**Action item**. Nothing may be left out or changed. Print every entry.

**Data for review**.
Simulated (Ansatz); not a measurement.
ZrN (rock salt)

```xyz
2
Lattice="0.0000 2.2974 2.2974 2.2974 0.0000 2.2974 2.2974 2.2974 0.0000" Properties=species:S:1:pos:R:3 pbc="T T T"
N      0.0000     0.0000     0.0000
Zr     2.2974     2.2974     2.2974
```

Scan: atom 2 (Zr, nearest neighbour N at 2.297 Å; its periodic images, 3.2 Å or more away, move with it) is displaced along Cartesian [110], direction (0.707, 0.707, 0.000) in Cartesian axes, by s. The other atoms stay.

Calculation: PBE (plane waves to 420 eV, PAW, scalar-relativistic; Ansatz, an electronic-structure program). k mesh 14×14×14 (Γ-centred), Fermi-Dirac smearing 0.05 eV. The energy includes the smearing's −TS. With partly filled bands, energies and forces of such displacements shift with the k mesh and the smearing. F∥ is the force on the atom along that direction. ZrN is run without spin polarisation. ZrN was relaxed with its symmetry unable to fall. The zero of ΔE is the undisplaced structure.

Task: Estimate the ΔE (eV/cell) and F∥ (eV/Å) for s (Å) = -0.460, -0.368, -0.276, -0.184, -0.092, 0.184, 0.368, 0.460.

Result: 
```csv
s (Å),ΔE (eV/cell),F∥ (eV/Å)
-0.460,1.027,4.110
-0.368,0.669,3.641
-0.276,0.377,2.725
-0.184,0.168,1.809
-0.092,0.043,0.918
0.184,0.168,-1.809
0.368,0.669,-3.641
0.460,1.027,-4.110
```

**Solution**.
Simulated (Ansatz); not a measurement.
ZrN (rock salt)

```xyz
2
Lattice="0.0000 2.2974 2.2974 2.2974 0.0000 2.2974 2.2974 2.2974 0.0000" Properties=species:S:1:pos:R:3 pbc="T T T"
N      0.0000     0.0000     0.0000
Zr     2.2974     2.2974     2.2974
```

Scan: atom 2 (Zr, nearest neighbour N at 2.297 Å; its periodic images, 3.2 Å or more away, move with it) is displaced along Cartesian [110], direction (0.707, 0.707, 0.000) in Cartesian axes, by s. The other atoms stay.

Calculation: PBE (plane waves to 420 eV, PAW, scalar-relativistic; Ansatz, an electronic-structure program). k mesh 14×14×14 (Γ-centred), Fermi-Dirac smearing 0.05 eV. The energy includes the smearing's −TS. With partly filled bands, energies and forces of such displacements shift with the k mesh and the smearing. F∥ is the force on the atom along that direction. ZrN is run without spin polarisation. ZrN was relaxed with its symmetry unable to fall. The zero of ΔE is the undisplaced structure.

Task: Estimate the ΔE (eV/cell) and F∥ (eV/Å) for s (Å) = -0.460, -0.368, -0.276, -0.184, -0.092, 0.184, 0.368, 0.460.

Result: 
```csv
s (Å),ΔE (eV/cell),F∥ (eV/Å)
-0.460,1.027,4.110
-0.368,0.669,3.641
-0.276,0.377,2.725
-0.184,0.168,1.809
-0.092,0.043,0.918
0.184,0.168,-1.809
0.368,0.669,-3.641
0.460,1.027,-4.110
```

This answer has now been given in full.